# EXERCISE
Among the lines below, restate word for word only those from the line with "Program: Ansatz 0.2.0" through the line with "Electrons near each", with both end lines kept.

# # #
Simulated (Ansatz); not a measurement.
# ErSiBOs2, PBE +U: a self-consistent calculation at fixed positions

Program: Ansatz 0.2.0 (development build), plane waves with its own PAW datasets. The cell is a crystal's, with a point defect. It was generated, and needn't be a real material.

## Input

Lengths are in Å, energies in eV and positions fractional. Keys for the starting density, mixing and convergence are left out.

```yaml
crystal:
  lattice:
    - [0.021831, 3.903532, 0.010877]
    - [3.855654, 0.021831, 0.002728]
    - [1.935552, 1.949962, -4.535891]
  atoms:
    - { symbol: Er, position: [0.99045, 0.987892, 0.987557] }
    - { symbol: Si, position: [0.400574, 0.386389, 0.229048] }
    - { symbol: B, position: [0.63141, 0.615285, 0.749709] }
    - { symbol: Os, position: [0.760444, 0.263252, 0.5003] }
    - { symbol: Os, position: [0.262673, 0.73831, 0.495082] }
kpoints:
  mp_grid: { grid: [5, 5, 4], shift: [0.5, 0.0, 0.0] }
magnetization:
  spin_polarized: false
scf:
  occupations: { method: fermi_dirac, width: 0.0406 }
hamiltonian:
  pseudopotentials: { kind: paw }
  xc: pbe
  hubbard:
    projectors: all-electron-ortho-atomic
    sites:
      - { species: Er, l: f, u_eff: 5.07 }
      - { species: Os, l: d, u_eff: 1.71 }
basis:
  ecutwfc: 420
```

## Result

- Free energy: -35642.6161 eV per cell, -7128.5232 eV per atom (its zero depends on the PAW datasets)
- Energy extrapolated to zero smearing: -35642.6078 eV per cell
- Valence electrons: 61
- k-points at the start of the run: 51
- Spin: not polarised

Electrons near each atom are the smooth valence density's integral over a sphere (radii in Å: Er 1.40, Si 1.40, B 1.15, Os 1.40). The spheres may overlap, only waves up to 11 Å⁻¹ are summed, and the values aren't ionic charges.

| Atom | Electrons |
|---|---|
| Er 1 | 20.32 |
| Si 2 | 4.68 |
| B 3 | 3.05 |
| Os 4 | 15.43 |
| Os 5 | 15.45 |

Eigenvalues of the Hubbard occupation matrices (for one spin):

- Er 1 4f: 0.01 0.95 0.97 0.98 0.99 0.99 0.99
# # #

# SOLUTION
Program: Ansatz 0.2.0 (development build), plane waves with its own PAW datasets. The cell is a crystal's, with a point defect. It was generated, and needn't be a real material.

## Input

Lengths are in Å, energies in eV and positions fractional. Keys for the starting density, mixing and convergence are left out.

```yaml
crystal:
  lattice:
    - [0.021831, 3.903532, 0.010877]
    - [3.855654, 0.021831, 0.002728]
    - [1.935552, 1.949962, -4.535891]
  atoms:
    - { symbol: Er, position: [0.99045, 0.987892, 0.987557] }
    - { symbol: Si, position: [0.400574, 0.386389, 0.229048] }
    - { symbol: B, position: [0.63141, 0.615285, 0.749709] }
    - { symbol: Os, position: [0.760444, 0.263252, 0.5003] }
    - { symbol: Os, position: [0.262673, 0.73831, 0.495082] }
kpoints:
  mp_grid: { grid: [5, 5, 4], shift: [0.5, 0.0, 0.0] }
magnetization:
  spin_polarized: false
scf:
  occupations: { method: fermi_dirac, width: 0.0406 }
hamiltonian:
  pseudopotentials: { kind: paw }
  xc: pbe
  hubbard:
    projectors: all-electron-ortho-atomic
    sites:
      - { species: Er, l: f, u_eff: 5.07 }
      - { species: Os, l: d, u_eff: 1.71 }
basis:
  ecutwfc: 420
```

## Result

- Free energy: -35642.6161 eV per cell, -7128.5232 eV per atom (its zero depends on the PAW datasets)
- Energy extrapolated to zero smearing: -35642.6078 eV per cell
- Valence electrons: 61
- k-points at the start of the run: 51
- Spin: not polarised

Electrons near each atom are the smooth valence density's integral over a sphere (radii in Å: Er 1.40, Si 1.40, B 1.15, Os 1.40). The spheres may overlap, only waves up to 11 Å⁻¹ are summed, and the values aren't ionic charges.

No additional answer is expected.